EXERCISE -> Every line of the listing should be transcribed exactly, with nothing left out.

===== RECORDS SUPPLIED =====

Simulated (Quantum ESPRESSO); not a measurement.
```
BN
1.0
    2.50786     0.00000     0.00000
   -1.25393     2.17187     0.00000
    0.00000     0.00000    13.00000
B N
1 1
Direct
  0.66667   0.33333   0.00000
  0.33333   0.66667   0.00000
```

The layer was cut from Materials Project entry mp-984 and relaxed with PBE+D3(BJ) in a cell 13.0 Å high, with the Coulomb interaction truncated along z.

=====

TASK OUTPUT ->
Simulated (Quantum ESPRESSO); not a measurement.
```
BN
1.0
    2.50786     0.00000     0.00000
   -1.25393     2.17187     0.00000
    0.00000     0.00000    13.00000
B N
1 1
Direct
  0.66667   0.33333   0.00000
  0.33333   0.66667   0.00000
```

The layer was cut from Materials Project entry mp-984 and relaxed with PBE+D3(BJ) in a cell 13.0 Å high, with the Coulomb interaction truncated along z.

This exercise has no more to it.